▶ WORK ORDER: The records should be restated exactly from their first line through the line with "Change from the" in it.

▶ RECORDED INFORMATION:
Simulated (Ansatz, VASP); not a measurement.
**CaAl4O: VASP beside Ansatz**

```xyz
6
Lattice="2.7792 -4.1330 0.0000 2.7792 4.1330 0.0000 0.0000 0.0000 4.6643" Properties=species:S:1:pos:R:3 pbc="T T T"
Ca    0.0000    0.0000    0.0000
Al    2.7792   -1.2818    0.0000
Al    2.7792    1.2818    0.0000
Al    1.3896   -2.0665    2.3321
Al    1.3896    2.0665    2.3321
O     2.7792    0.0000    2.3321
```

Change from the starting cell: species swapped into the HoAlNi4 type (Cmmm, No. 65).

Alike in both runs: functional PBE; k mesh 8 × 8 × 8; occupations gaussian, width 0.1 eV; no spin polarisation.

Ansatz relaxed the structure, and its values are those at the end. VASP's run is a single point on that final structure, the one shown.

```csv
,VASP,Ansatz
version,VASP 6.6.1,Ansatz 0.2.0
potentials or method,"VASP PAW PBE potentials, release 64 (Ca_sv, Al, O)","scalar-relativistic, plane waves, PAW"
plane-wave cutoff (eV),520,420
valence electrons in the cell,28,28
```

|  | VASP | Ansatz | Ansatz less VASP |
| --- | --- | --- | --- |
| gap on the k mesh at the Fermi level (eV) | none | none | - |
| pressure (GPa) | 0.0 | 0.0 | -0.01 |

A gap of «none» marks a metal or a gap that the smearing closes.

▶ EXERCISE RESPONSE:
Simulated (Ansatz, VASP); not a measurement.
**CaAl4O: VASP beside Ansatz**

```xyz
6
Lattice="2.7792 -4.1330 0.0000 2.7792 4.1330 0.0000 0.0000 0.0000 4.6643" Properties=species:S:1:pos:R:3 pbc="T T T"
Ca    0.0000    0.0000    0.0000
Al    2.7792   -1.2818    0.0000
Al    2.7792    1.2818    0.0000
Al    1.3896   -2.0665    2.3321
Al    1.3896    2.0665    2.3321
O     2.7792    0.0000    2.3321
```

Change from the starting cell: species swapped into the HoAlNi4 type (Cmmm, No. 65).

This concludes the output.